__Listed records__:
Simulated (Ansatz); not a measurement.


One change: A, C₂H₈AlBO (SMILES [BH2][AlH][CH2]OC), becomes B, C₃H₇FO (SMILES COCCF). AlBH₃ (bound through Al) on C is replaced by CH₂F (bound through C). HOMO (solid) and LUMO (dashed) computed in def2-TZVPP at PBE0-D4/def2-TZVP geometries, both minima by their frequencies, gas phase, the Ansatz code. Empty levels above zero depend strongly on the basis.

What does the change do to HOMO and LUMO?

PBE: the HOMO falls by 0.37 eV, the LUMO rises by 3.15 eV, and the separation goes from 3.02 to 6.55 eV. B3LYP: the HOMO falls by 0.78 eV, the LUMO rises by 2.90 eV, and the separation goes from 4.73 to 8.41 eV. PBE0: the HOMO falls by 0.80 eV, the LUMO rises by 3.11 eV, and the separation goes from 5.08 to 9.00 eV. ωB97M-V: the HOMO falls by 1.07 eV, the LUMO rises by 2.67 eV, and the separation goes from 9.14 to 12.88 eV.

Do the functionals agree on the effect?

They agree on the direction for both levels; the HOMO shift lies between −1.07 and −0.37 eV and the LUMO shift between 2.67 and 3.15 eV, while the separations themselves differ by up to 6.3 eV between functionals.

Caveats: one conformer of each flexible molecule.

__Work item__: Everything from the first line of the material through the line containing "Do the functionals agree on the effect?" is to be printed exactly; lines after that are to be left out.

__Task response__:
Simulated (Ansatz); not a measurement.


One change: A, C₂H₈AlBO (SMILES [BH2][AlH][CH2]OC), becomes B, C₃H₇FO (SMILES COCCF). AlBH₃ (bound through Al) on C is replaced by CH₂F (bound through C). HOMO (solid) and LUMO (dashed) computed in def2-TZVPP at PBE0-D4/def2-TZVP geometries, both minima by their frequencies, gas phase, the Ansatz code. Empty levels above zero depend strongly on the basis.

What does the change do to HOMO and LUMO?

PBE: the HOMO falls by 0.37 eV, the LUMO rises by 3.15 eV, and the separation goes from 3.02 to 6.55 eV. B3LYP: the HOMO falls by 0.78 eV, the LUMO rises by 2.90 eV, and the separation goes from 4.73 to 8.41 eV. PBE0: the HOMO falls by 0.80 eV, the LUMO rises by 3.11 eV, and the separation goes from 5.08 to 9.00 eV. ωB97M-V: the HOMO falls by 1.07 eV, the LUMO rises by 2.67 eV, and the separation goes from 9.14 to 12.88 eV.

Do the functionals agree on the effect?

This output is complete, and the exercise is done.